**Record set**
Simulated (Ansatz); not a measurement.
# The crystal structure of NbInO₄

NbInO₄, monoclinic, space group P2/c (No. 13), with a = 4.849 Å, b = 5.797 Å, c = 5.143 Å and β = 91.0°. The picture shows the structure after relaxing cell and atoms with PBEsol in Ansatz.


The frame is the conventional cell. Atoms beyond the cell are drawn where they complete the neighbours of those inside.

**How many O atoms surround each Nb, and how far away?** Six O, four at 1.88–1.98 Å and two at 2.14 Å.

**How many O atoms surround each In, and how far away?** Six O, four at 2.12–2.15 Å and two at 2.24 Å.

**Activity**
Reproduce exactly, please, only the lines from the start of the data above to the line that contains "two at 2.14 Å.", with both ends kept.

**Answer space**
Simulated (Ansatz); not a measurement.
# The crystal structure of NbInO₄

NbInO₄, monoclinic, space group P2/c (No. 13), with a = 4.849 Å, b = 5.797 Å, c = 5.143 Å and β = 91.0°. The picture shows the structure after relaxing cell and atoms with PBEsol in Ansatz.


The frame is the conventional cell. Atoms beyond the cell are drawn where they complete the neighbours of those inside.

**How many O atoms surround each Nb, and how far away?** Six O, four at 1.88–1.98 Å and two at 2.14 Å.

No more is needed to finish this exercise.